+===+
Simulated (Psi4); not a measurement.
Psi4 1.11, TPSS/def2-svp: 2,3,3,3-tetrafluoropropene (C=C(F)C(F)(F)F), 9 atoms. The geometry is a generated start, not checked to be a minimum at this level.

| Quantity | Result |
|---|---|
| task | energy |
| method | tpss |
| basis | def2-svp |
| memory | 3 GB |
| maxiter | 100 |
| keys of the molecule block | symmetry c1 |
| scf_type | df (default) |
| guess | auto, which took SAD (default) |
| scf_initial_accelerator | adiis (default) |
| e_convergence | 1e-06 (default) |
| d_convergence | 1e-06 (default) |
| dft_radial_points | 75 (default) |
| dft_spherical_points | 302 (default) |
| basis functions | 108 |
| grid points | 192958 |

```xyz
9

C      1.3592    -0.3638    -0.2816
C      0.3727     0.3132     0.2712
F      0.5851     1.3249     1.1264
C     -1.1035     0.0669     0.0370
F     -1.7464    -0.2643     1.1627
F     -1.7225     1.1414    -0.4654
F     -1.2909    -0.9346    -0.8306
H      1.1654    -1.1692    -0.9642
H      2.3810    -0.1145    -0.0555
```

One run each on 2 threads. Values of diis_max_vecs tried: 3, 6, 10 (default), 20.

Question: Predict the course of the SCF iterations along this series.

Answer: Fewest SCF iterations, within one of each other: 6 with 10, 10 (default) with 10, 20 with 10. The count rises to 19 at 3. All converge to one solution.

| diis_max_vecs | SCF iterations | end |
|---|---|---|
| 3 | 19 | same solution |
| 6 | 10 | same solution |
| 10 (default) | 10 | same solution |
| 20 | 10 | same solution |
+===+

BRIEF:
Could you return all the data above exactly as it appears?

WRITTEN RESPONSE:
Simulated (Psi4); not a measurement.
Psi4 1.11, TPSS/def2-svp: 2,3,3,3-tetrafluoropropene (C=C(F)C(F)(F)F), 9 atoms. The geometry is a generated start, not checked to be a minimum at this level.

| Quantity | Result |
|---|---|
| task | energy |
| method | tpss |
| basis | def2-svp |
| memory | 3 GB |
| maxiter | 100 |
| keys of the molecule block | symmetry c1 |
| scf_type | df (default) |
| guess | auto, which took SAD (default) |
| scf_initial_accelerator | adiis (default) |
| e_convergence | 1e-06 (default) |
| d_convergence | 1e-06 (default) |
| dft_radial_points | 75 (default) |
| dft_spherical_points | 302 (default) |
| basis functions | 108 |
| grid points | 192958 |

```xyz
9

C      1.3592    -0.3638    -0.2816
C      0.3727     0.3132     0.2712
F      0.5851     1.3249     1.1264
C     -1.1035     0.0669     0.0370
F     -1.7464    -0.2643     1.1627
F     -1.7225     1.1414    -0.4654
F     -1.2909    -0.9346    -0.8306
H      1.1654    -1.1692    -0.9642
H      2.3810    -0.1145    -0.0555
```

One run each on 2 threads. Values of diis_max_vecs tried: 3, 6, 10 (default), 20.

Question: Predict the course of the SCF iterations along this series.

Answer: Fewest SCF iterations, within one of each other: 6 with 10, 10 (default) with 10, 20 with 10. The count rises to 19 at 3. All converge to one solution.

| diis_max_vecs | SCF iterations | end |
|---|---|---|
| 3 | 19 | same solution |
| 6 | 10 | same solution |
| 10 (default) | 10 | same solution |
| 20 | 10 | same solution |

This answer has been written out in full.